PROVIDED RECORDS

____________

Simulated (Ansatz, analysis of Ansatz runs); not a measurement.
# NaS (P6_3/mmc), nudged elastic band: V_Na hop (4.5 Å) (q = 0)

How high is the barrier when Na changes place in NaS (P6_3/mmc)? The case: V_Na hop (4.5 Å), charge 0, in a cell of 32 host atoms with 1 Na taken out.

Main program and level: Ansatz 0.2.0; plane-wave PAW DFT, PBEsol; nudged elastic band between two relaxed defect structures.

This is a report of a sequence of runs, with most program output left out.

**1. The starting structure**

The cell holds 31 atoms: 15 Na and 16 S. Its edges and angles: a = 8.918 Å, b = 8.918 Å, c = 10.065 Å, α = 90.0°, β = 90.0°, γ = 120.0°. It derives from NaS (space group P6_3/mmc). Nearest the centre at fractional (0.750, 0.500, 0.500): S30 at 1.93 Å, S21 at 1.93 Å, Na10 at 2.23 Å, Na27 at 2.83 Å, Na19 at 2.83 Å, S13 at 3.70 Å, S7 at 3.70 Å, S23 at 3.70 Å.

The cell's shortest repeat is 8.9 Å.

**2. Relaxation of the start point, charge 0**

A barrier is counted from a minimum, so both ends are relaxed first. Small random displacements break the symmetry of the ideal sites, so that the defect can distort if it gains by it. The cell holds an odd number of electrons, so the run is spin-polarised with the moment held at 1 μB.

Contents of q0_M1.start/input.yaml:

____________

WORK REQUEST
Repeat the records above line by line, from the first line through the line that contains "Main program and".

SOLUTION
Simulated (Ansatz, analysis of Ansatz runs); not a measurement.
# NaS (P6_3/mmc), nudged elastic band: V_Na hop (4.5 Å) (q = 0)

How high is the barrier when Na changes place in NaS (P6_3/mmc)? The case: V_Na hop (4.5 Å), charge 0, in a cell of 32 host atoms with 1 Na taken out.

Main program and level: Ansatz 0.2.0; plane-wave PAW DFT, PBEsol; nudged elastic band between two relaxed defect structures.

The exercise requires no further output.